> **Requirement**
Begin at the top of the following data. Copy each line exactly until you have copied the line containing "Radiation: neutrons of".

> **Dataset records**
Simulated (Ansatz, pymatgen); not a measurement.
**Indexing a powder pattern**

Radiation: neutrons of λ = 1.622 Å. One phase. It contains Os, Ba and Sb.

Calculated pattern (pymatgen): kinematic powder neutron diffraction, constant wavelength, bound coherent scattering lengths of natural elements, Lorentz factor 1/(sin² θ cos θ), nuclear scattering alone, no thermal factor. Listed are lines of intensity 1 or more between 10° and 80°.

> **Response**
Simulated (Ansatz, pymatgen); not a measurement.
**Indexing a powder pattern**

Radiation: neutrons of λ = 1.622 Å. One phase. It contains Os, Ba and Sb.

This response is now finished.